ENTRIES SHOWN →
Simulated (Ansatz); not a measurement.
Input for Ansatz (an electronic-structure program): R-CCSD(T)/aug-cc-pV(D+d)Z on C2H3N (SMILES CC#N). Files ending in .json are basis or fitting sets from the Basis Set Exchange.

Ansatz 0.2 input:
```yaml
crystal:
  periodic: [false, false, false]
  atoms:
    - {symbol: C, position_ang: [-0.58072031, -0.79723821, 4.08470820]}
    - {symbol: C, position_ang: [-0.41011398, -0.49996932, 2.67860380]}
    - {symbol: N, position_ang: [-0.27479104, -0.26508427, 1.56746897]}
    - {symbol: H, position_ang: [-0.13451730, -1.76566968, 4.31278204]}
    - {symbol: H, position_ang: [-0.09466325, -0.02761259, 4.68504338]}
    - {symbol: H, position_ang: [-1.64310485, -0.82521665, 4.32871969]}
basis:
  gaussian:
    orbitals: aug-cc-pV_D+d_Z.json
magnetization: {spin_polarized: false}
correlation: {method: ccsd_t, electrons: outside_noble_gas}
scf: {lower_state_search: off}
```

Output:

ASSIGNMENT → The whole of the material above should be written out again, exactly.

YOUR SOLUTION →
Simulated (Ansatz); not a measurement.
Input for Ansatz (an electronic-structure program): R-CCSD(T)/aug-cc-pV(D+d)Z on C2H3N (SMILES CC#N). Files ending in .json are basis or fitting sets from the Basis Set Exchange.

Ansatz 0.2 input:
```yaml
crystal:
  periodic: [false, false, false]
  atoms:
    - {symbol: C, position_ang: [-0.58072031, -0.79723821, 4.08470820]}
    - {symbol: C, position_ang: [-0.41011398, -0.49996932, 2.67860380]}
    - {symbol: N, position_ang: [-0.27479104, -0.26508427, 1.56746897]}
    - {symbol: H, position_ang: [-0.13451730, -1.76566968, 4.31278204]}
    - {symbol: H, position_ang: [-0.09466325, -0.02761259, 4.68504338]}
    - {symbol: H, position_ang: [-1.64310485, -0.82521665, 4.32871969]}
basis:
  gaussian:
    orbitals: aug-cc-pV_D+d_Z.json
magnetization: {spin_polarized: false}
correlation: {method: ccsd_t, electrons: outside_noble_gas}
scf: {lower_state_search: off}
```

Output:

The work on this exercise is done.